+++ DATA TO EXAMINE +++

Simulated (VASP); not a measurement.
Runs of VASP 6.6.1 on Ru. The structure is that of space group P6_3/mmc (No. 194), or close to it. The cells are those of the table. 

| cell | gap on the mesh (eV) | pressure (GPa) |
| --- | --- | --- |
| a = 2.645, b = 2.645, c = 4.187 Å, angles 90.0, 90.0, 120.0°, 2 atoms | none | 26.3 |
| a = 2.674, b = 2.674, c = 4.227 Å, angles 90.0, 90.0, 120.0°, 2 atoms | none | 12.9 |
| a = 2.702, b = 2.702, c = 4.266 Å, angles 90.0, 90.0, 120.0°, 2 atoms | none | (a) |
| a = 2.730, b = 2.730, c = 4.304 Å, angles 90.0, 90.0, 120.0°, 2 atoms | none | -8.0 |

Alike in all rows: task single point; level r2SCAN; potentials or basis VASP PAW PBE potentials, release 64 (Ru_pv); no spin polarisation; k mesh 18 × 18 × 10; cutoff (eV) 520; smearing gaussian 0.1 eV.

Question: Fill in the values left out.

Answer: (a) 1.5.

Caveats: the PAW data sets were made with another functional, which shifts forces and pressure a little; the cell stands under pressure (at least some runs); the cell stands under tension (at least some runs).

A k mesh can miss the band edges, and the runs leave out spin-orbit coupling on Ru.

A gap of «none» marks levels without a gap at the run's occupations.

+++

Can you give every line above again, exactly as written?

Simulated (VASP); not a measurement.
Runs of VASP 6.6.1 on Ru. The structure is that of space group P6_3/mmc (No. 194), or close to it. The cells are those of the table. 

| cell | gap on the mesh (eV) | pressure (GPa) |
| --- | --- | --- |
| a = 2.645, b = 2.645, c = 4.187 Å, angles 90.0, 90.0, 120.0°, 2 atoms | none | 26.3 |
| a = 2.674, b = 2.674, c = 4.227 Å, angles 90.0, 90.0, 120.0°, 2 atoms | none | 12.9 |
| a = 2.702, b = 2.702, c = 4.266 Å, angles 90.0, 90.0, 120.0°, 2 atoms | none | (a) |
| a = 2.730, b = 2.730, c = 4.304 Å, angles 90.0, 90.0, 120.0°, 2 atoms | none | -8.0 |

Alike in all rows: task single point; level r2SCAN; potentials or basis VASP PAW PBE potentials, release 64 (Ru_pv); no spin polarisation; k mesh 18 × 18 × 10; cutoff (eV) 520; smearing gaussian 0.1 eV.

Question: Fill in the values left out.

Answer: (a) 1.5.

Caveats: the PAW data sets were made with another functional, which shifts forces and pressure a little; the cell stands under pressure (at least some runs); the cell stands under tension (at least some runs).

A k mesh can miss the band edges, and the runs leave out spin-orbit coupling on Ru.

A gap of «none» marks levels without a gap at the run's occupations.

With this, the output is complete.